Task item -> Your answer should be an exact copy of the listing.

*** Opening of Given entries ***
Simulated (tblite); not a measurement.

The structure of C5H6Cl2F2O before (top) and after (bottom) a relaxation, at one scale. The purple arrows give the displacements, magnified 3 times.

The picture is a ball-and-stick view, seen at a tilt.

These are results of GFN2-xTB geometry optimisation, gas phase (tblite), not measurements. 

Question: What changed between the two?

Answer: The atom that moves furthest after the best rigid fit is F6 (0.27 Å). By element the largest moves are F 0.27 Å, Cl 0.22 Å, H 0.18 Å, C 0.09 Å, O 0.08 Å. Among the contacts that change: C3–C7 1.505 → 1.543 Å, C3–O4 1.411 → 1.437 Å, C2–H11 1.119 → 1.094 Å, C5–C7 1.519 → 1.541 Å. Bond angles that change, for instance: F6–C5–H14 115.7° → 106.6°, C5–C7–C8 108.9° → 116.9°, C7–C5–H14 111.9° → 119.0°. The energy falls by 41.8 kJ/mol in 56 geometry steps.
*** Close of Given entries ***

Written answer ->
Simulated (tblite); not a measurement.

The structure of C5H6Cl2F2O before (top) and after (bottom) a relaxation, at one scale. The purple arrows give the displacements, magnified 3 times.

The picture is a ball-and-stick view, seen at a tilt.

These are results of GFN2-xTB geometry optimisation, gas phase (tblite), not measurements. 

Question: What changed between the two?

Answer: The atom that moves furthest after the best rigid fit is F6 (0.27 Å). By element the largest moves are F 0.27 Å, Cl 0.22 Å, H 0.18 Å, C 0.09 Å, O 0.08 Å. Among the contacts that change: C3–C7 1.505 → 1.543 Å, C3–O4 1.411 → 1.437 Å, C2–H11 1.119 → 1.094 Å, C5–C7 1.519 → 1.541 Å. Bond angles that change, for instance: F6–C5–H14 115.7° → 106.6°, C5–C7–C8 108.9° → 116.9°, C7–C5–H14 111.9° → 119.0°. The energy falls by 41.8 kJ/mol in 56 geometry steps.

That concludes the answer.